ACTION ITEM - Each line of the data must be copied exactly.

EXTRACTED MATERIAL -
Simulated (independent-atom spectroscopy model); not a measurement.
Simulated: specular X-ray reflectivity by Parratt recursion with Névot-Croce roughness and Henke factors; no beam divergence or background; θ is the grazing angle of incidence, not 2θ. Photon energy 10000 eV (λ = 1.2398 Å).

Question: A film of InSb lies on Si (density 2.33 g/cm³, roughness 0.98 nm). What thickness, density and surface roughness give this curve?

EXERCISE SOLUTION -
Simulated (independent-atom spectroscopy model); not a measurement.
Simulated: specular X-ray reflectivity by Parratt recursion with Névot-Croce roughness and Henke factors; no beam divergence or background; θ is the grazing angle of incidence, not 2θ. Photon energy 10000 eV (λ = 1.2398 Å).

Question: A film of InSb lies on Si (density 2.33 g/cm³, roughness 0.98 nm). What thickness, density and surface roughness give this curve?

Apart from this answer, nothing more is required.